ASSIGNMENT:
Could you print out every entry, character for character?

RECORDED DATA:
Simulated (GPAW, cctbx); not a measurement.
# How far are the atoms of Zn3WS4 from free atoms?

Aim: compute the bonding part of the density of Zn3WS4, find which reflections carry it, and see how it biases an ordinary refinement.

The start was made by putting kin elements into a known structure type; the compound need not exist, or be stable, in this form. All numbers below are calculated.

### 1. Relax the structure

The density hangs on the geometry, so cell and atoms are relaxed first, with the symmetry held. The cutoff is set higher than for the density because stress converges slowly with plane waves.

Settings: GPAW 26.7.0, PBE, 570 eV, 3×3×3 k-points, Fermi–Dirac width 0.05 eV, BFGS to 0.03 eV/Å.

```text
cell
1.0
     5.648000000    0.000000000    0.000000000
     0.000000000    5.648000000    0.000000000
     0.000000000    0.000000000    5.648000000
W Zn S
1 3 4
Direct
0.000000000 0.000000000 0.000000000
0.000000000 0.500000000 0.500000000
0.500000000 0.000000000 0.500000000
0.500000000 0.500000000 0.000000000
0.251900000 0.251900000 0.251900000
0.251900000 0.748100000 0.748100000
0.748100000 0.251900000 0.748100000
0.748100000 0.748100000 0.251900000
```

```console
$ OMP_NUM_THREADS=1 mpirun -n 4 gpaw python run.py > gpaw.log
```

EXERCISE OUTPUT:
Simulated (GPAW, cctbx); not a measurement.
# How far are the atoms of Zn3WS4 from free atoms?

Aim: compute the bonding part of the density of Zn3WS4, find which reflections carry it, and see how it biases an ordinary refinement.

The start was made by putting kin elements into a known structure type; the compound need not exist, or be stable, in this form. All numbers below are calculated.

### 1. Relax the structure

The density hangs on the geometry, so cell and atoms are relaxed first, with the symmetry held. The cutoff is set higher than for the density because stress converges slowly with plane waves.

Settings: GPAW 26.7.0, PBE, 570 eV, 3×3×3 k-points, Fermi–Dirac width 0.05 eV, BFGS to 0.03 eV/Å.

```text
cell
1.0
     5.648000000    0.000000000    0.000000000
     0.000000000    5.648000000    0.000000000
     0.000000000    0.000000000    5.648000000
W Zn S
1 3 4
Direct
0.000000000 0.000000000 0.000000000
0.000000000 0.500000000 0.500000000
0.500000000 0.000000000 0.500000000
0.500000000 0.500000000 0.000000000
0.251900000 0.251900000 0.251900000
0.251900000 0.748100000 0.748100000
0.748100000 0.251900000 0.748100000
0.748100000 0.748100000 0.251900000
```

```console
$ OMP_NUM_THREADS=1 mpirun -n 4 gpaw python run.py > gpaw.log
```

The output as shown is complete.